___

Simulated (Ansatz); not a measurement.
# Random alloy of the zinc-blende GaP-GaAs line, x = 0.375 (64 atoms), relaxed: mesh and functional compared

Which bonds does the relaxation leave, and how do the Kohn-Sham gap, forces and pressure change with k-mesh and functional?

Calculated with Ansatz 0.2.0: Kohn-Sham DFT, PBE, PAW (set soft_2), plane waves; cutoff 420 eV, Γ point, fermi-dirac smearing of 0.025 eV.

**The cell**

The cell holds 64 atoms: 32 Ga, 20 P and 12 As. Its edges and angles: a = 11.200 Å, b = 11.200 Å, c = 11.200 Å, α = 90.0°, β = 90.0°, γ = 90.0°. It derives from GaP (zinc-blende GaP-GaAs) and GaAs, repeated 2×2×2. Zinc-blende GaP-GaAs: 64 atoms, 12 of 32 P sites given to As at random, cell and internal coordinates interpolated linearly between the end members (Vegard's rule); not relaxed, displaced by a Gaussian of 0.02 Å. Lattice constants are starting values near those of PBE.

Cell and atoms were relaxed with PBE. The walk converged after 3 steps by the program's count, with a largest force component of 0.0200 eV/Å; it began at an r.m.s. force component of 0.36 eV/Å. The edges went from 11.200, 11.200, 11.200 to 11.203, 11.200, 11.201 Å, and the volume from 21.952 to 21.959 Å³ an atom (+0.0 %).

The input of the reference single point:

___

In restating the data, begin at its first line, reproduce each line word for word, and conclude with the line that contains "# Random alloy".

- [YOUR SOLUTION]
Simulated (Ansatz); not a measurement.
# Random alloy of the zinc-blende GaP-GaAs line, x = 0.375 (64 atoms), relaxed: mesh and functional compared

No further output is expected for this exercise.